====== Dataset entries

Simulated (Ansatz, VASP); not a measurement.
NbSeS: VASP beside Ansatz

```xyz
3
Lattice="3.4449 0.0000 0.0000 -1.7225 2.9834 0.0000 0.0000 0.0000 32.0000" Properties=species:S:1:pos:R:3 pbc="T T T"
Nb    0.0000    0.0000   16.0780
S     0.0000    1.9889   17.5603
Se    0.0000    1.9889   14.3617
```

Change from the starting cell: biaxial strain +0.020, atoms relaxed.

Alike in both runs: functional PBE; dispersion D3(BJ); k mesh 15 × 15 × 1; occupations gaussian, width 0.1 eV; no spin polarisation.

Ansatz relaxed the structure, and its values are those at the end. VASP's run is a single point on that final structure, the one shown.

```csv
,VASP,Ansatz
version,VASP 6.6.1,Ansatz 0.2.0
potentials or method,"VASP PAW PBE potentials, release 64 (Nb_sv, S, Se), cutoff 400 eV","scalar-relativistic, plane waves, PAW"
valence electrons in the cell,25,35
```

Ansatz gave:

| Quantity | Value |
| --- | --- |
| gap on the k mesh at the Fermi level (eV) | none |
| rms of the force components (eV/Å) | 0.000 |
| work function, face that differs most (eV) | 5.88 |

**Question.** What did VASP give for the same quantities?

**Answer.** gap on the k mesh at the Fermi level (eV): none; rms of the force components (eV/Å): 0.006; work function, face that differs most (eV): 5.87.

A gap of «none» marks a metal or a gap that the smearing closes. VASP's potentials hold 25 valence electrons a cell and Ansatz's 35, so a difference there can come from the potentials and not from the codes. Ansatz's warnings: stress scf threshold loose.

============

Take the stretch of lines above from the one containing "NbSeS: VASP beside Ansatz" through the one containing "the same quantities?" and repeat it exactly, adding no other line.

NbSeS: VASP beside Ansatz

```xyz
3
Lattice="3.4449 0.0000 0.0000 -1.7225 2.9834 0.0000 0.0000 0.0000 32.0000" Properties=species:S:1:pos:R:3 pbc="T T T"
Nb    0.0000    0.0000   16.0780
S     0.0000    1.9889   17.5603
Se    0.0000    1.9889   14.3617
```

Change from the starting cell: biaxial strain +0.020, atoms relaxed.

Alike in both runs: functional PBE; dispersion D3(BJ); k mesh 15 × 15 × 1; occupations gaussian, width 0.1 eV; no spin polarisation.

Ansatz relaxed the structure, and its values are those at the end. VASP's run is a single point on that final structure, the one shown.

```csv
,VASP,Ansatz
version,VASP 6.6.1,Ansatz 0.2.0
potentials or method,"VASP PAW PBE potentials, release 64 (Nb_sv, S, Se), cutoff 400 eV","scalar-relativistic, plane waves, PAW"
valence electrons in the cell,25,35
```

Ansatz gave:

| Quantity | Value |
| --- | --- |
| gap on the k mesh at the Fermi level (eV) | none |
| rms of the force components (eV/Å) | 0.000 |
| work function, face that differs most (eV) | 5.88 |

**Question.** What did VASP give for the same quantities?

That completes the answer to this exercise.